Action item |
In the listing below, find the line holding "Question: Estimate VASP's values." and the line holding "The functional is". Write out those two lines and all lines between, exactly, and nothing more.

== Extracted data

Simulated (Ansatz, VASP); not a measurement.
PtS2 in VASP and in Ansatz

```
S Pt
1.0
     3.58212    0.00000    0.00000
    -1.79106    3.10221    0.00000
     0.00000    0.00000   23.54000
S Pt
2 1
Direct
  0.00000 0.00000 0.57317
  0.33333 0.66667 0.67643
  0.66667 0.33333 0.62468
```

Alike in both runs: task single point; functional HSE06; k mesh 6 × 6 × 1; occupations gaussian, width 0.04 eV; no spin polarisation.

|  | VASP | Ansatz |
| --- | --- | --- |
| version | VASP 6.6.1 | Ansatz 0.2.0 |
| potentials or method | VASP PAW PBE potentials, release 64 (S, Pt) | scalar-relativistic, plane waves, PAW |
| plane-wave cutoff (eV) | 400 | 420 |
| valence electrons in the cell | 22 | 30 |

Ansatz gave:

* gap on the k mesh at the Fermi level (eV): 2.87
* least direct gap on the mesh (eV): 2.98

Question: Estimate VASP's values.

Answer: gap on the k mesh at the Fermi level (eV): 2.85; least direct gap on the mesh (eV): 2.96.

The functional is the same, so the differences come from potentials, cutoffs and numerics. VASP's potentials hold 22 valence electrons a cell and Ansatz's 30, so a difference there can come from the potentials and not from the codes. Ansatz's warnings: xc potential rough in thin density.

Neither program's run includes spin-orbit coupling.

====

Exercise response |
Question: Estimate VASP's values.

Answer: gap on the k mesh at the Fermi level (eV): 2.85; least direct gap on the mesh (eV): 2.96.

The functional is the same, so the differences come from potentials, cutoffs and numerics. VASP's potentials hold 22 valence electrons a cell and Ansatz's 30, so a difference there can come from the potentials and not from the codes. Ansatz's warnings: xc potential rough in thin density.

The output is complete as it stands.